* _MATERIAL SHOWN_:
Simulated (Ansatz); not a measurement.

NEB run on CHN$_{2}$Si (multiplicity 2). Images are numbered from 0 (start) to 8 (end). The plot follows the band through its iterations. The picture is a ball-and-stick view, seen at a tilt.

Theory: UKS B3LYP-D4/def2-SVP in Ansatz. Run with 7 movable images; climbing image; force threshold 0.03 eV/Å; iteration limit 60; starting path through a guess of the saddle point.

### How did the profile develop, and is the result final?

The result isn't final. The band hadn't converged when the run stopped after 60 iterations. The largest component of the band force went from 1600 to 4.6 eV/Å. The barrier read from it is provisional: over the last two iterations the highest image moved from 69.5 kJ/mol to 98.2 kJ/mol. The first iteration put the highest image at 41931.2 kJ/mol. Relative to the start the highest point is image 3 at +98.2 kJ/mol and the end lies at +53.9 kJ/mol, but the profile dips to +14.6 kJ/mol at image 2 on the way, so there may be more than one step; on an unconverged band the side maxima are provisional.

* _BRIEF_: Give back the lines of the data exactly as they are written, from the first line through the line containing "### How did".

* _EXERCISE RESPONSE_:
Simulated (Ansatz); not a measurement.

NEB run on CHN$_{2}$Si (multiplicity 2). Images are numbered from 0 (start) to 8 (end). The plot follows the band through its iterations. The picture is a ball-and-stick view, seen at a tilt.

Theory: UKS B3LYP-D4/def2-SVP in Ansatz. Run with 7 movable images; climbing image; force threshold 0.03 eV/Å; iteration limit 60; starting path through a guess of the saddle point.

### How did the profile develop, and is the result final?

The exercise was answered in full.